Records provided:
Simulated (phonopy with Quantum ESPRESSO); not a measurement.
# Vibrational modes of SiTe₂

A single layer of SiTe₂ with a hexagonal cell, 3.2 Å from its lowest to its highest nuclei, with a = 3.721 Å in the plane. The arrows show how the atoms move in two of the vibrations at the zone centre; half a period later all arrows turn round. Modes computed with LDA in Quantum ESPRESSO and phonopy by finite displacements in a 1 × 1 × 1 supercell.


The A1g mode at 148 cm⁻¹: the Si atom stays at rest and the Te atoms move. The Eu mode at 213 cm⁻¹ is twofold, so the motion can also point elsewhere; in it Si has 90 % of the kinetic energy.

Required action: Transcribe exactly, and only, the lines from the opening line of the records through the line containing "A single layer".

Answer space:
Simulated (phonopy with Quantum ESPRESSO); not a measurement.
# Vibrational modes of SiTe₂

A single layer of SiTe₂ with a hexagonal cell, 3.2 Å from its lowest to its highest nuclei, with a = 3.721 Å in the plane. The arrows show how the atoms move in two of the vibrations at the zone centre; half a period later all arrows turn round. Modes computed with LDA in Quantum ESPRESSO and phonopy by finite displacements in a 1 × 1 × 1 supercell.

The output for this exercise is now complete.